§ **EXTRACTED DATA**

━━━━━━━━━━━━━━━━

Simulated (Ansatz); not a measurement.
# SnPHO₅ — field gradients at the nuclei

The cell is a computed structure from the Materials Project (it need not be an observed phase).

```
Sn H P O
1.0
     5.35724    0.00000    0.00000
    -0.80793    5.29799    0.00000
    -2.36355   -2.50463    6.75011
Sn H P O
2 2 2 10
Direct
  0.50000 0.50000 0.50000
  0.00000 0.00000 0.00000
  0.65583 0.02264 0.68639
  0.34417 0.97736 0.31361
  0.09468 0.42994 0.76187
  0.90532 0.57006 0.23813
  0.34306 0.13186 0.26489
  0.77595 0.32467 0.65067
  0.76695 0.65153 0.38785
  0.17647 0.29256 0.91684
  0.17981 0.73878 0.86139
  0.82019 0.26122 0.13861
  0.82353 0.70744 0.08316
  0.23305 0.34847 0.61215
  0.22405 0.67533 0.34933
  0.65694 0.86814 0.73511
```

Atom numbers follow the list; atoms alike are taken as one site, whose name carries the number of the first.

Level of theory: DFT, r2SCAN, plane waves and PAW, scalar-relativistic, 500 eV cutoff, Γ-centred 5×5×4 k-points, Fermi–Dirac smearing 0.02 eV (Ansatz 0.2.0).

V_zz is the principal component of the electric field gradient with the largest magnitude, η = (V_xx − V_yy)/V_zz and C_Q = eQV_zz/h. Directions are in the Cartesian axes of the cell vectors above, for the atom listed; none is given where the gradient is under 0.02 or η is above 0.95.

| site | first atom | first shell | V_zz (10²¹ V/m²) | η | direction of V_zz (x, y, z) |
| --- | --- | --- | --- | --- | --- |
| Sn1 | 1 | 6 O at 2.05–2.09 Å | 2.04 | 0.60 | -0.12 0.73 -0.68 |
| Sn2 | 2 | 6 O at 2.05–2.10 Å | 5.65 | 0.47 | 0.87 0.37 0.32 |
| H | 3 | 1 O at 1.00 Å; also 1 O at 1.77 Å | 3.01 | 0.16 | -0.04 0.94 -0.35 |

━━━━━━━━━━━━━━━━

Would you please repeat exactly the lines above, starting at the line with "0.73 -0.68 |" and stopping at the line with "0.37 0.32 |", both included?

§ **TASK RESPONSE**
| Sn1 | 1 | 6 O at 2.05–2.09 Å | 2.04 | 0.60 | -0.12 0.73 -0.68 |
| Sn2 | 2 | 6 O at 2.05–2.10 Å | 5.65 | 0.47 | 0.87 0.37 0.32 |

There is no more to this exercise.